* _WORK TASK_
Would you reproduce the listing exactly, leaving nothing out?

----- ENTRIES SUPPLIED
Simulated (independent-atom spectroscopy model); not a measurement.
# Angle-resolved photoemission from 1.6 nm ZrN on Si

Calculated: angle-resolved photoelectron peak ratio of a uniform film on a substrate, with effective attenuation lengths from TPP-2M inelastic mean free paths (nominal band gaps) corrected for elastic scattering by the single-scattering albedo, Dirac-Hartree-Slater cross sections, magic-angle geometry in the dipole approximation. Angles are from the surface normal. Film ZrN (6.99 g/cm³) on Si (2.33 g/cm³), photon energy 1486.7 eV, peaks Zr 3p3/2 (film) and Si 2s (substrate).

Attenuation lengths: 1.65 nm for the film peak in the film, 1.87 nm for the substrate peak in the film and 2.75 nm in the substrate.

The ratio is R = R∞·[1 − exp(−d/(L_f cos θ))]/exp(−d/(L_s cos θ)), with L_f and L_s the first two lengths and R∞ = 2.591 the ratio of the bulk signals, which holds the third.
----------

* _RESPONSE BOX_
Simulated (independent-atom spectroscopy model); not a measurement.
# Angle-resolved photoemission from 1.6 nm ZrN on Si

Calculated: angle-resolved photoelectron peak ratio of a uniform film on a substrate, with effective attenuation lengths from TPP-2M inelastic mean free paths (nominal band gaps) corrected for elastic scattering by the single-scattering albedo, Dirac-Hartree-Slater cross sections, magic-angle geometry in the dipole approximation. Angles are from the surface normal. Film ZrN (6.99 g/cm³) on Si (2.33 g/cm³), photon energy 1486.7 eV, peaks Zr 3p3/2 (film) and Si 2s (substrate).

Attenuation lengths: 1.65 nm for the film peak in the film, 1.87 nm for the substrate peak in the film and 2.75 nm in the substrate.

The ratio is R = R∞·[1 − exp(−d/(L_f cos θ))]/exp(−d/(L_s cos θ)), with L_f and L_s the first two lengths and R∞ = 2.591 the ratio of the bulk signals, which holds the third.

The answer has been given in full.